[Exercise]: Write out the records below word for word, please.

---+---

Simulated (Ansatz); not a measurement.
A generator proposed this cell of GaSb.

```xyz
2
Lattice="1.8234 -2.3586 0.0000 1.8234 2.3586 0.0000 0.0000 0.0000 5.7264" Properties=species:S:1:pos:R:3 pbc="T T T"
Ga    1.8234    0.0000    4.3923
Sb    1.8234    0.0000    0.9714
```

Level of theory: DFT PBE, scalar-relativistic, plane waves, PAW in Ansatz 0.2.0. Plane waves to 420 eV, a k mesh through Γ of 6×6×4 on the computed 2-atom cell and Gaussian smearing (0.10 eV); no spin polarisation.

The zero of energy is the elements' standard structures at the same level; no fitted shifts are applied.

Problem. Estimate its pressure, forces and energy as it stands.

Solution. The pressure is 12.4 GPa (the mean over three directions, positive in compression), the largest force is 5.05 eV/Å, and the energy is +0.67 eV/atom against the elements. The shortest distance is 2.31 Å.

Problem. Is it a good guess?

---+---

[Task output]:
Simulated (Ansatz); not a measurement.
A generator proposed this cell of GaSb.

```xyz
2
Lattice="1.8234 -2.3586 0.0000 1.8234 2.3586 0.0000 0.0000 0.0000 5.7264" Properties=species:S:1:pos:R:3 pbc="T T T"
Ga    1.8234    0.0000    4.3923
Sb    1.8234    0.0000    0.9714
```

Level of theory: DFT PBE, scalar-relativistic, plane waves, PAW in Ansatz 0.2.0. Plane waves to 420 eV, a k mesh through Γ of 6×6×4 on the computed 2-atom cell and Gaussian smearing (0.10 eV); no spin polarisation.

The zero of energy is the elements' standard structures at the same level; no fitted shifts are applied.

Problem. Estimate its pressure, forces and energy as it stands.

Solution. The pressure is 12.4 GPa (the mean over three directions, positive in compression), the largest force is 5.05 eV/Å, and the energy is +0.67 eV/atom against the elements. The shortest distance is 2.31 Å.

Problem. Is it a good guess?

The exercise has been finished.